Top of DATA SUPPLIED
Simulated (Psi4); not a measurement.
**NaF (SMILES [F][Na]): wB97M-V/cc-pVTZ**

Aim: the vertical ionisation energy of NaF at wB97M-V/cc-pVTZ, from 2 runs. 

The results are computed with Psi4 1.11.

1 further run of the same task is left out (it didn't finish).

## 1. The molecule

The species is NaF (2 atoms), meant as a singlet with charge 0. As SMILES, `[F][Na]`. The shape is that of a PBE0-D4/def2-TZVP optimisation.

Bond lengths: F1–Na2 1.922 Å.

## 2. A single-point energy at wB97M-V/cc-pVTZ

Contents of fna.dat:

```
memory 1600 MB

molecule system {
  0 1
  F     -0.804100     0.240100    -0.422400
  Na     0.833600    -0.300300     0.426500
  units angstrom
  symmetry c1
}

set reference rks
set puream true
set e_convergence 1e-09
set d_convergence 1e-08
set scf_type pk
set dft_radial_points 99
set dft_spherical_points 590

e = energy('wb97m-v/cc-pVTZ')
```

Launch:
Bottom of DATA SUPPLIED

WORK INSTRUCTION -> Repeat the whole listing exactly. Leave nothing out.

RESULT ->
Simulated (Psi4); not a measurement.
**NaF (SMILES [F][Na]): wB97M-V/cc-pVTZ**

Aim: the vertical ionisation energy of NaF at wB97M-V/cc-pVTZ, from 2 runs. 

The results are computed with Psi4 1.11.

1 further run of the same task is left out (it didn't finish).

## 1. The molecule

The species is NaF (2 atoms), meant as a singlet with charge 0. As SMILES, `[F][Na]`. The shape is that of a PBE0-D4/def2-TZVP optimisation.

Bond lengths: F1–Na2 1.922 Å.

## 2. A single-point energy at wB97M-V/cc-pVTZ

Contents of fna.dat:

```
memory 1600 MB

molecule system {
  0 1
  F     -0.804100     0.240100    -0.422400
  Na     0.833600    -0.300300     0.426500
  units angstrom
  symmetry c1
}

set reference rks
set puream true
set e_convergence 1e-09
set d_convergence 1e-08
set scf_type pk
set dft_radial_points 99
set dft_spherical_points 590

e = energy('wb97m-v/cc-pVTZ')
```

Launch:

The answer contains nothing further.